[Supplied information Boundary: Start]

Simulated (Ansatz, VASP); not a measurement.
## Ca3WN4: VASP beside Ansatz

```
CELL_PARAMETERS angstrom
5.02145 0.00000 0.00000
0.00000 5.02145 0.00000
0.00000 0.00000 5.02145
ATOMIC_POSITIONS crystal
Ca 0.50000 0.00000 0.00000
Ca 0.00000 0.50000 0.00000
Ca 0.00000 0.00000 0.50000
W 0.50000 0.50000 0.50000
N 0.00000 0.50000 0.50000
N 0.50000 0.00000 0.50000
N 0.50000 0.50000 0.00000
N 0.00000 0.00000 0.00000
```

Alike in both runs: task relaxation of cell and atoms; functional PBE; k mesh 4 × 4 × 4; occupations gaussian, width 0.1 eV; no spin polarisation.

[Supplied information Boundary: End]

§ **Requirement**: Reproduce the material above precisely, omitting nothing.

§ **Result**:
Simulated (Ansatz, VASP); not a measurement.
## Ca3WN4: VASP beside Ansatz

```
CELL_PARAMETERS angstrom
5.02145 0.00000 0.00000
0.00000 5.02145 0.00000
0.00000 0.00000 5.02145
ATOMIC_POSITIONS crystal
Ca 0.50000 0.00000 0.00000
Ca 0.00000 0.50000 0.00000
Ca 0.00000 0.00000 0.50000
W 0.50000 0.50000 0.50000
N 0.00000 0.50000 0.50000
N 0.50000 0.00000 0.50000
N 0.50000 0.50000 0.00000
N 0.00000 0.00000 0.00000
```

Alike in both runs: task relaxation of cell and atoms; functional PBE; k mesh 4 × 4 × 4; occupations gaussian, width 0.1 eV; no spin polarisation.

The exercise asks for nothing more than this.